▶ **DATA EXTRACTS**
============

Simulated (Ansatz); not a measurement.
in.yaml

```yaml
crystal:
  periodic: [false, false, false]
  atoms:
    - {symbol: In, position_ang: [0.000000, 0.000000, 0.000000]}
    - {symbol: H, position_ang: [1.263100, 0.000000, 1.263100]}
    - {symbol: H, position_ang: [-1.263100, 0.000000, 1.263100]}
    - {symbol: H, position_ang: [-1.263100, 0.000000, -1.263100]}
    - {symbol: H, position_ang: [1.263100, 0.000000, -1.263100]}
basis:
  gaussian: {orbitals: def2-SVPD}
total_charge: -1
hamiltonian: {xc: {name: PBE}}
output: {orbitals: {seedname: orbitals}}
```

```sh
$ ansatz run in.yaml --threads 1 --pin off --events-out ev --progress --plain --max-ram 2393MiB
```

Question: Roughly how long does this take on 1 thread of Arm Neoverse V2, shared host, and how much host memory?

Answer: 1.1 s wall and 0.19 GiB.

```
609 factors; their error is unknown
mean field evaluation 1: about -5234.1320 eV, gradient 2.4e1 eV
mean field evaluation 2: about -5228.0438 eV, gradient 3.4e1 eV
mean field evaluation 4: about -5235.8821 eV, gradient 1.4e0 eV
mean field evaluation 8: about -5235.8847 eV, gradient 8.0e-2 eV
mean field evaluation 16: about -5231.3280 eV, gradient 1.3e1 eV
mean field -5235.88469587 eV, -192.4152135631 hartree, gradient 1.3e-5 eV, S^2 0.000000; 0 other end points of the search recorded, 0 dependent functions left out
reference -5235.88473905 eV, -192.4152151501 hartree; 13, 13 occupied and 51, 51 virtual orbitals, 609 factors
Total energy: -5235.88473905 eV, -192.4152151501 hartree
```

============

▶ **WORK TASK**
Write out word for word only the lines from the start of the entries down to the line with "Question: Roughly how", please, including both ends.

▶ **RESULT**
Simulated (Ansatz); not a measurement.
in.yaml

```yaml
crystal:
  periodic: [false, false, false]
  atoms:
    - {symbol: In, position_ang: [0.000000, 0.000000, 0.000000]}
    - {symbol: H, position_ang: [1.263100, 0.000000, 1.263100]}
    - {symbol: H, position_ang: [-1.263100, 0.000000, 1.263100]}
    - {symbol: H, position_ang: [-1.263100, 0.000000, -1.263100]}
    - {symbol: H, position_ang: [1.263100, 0.000000, -1.263100]}
basis:
  gaussian: {orbitals: def2-SVPD}
total_charge: -1
hamiltonian: {xc: {name: PBE}}
output: {orbitals: {seedname: orbitals}}
```

```sh
$ ansatz run in.yaml --threads 1 --pin off --events-out ev --progress --plain --max-ram 2393MiB
```

Question: Roughly how long does this take on 1 thread of Arm Neoverse V2, shared host, and how much host memory?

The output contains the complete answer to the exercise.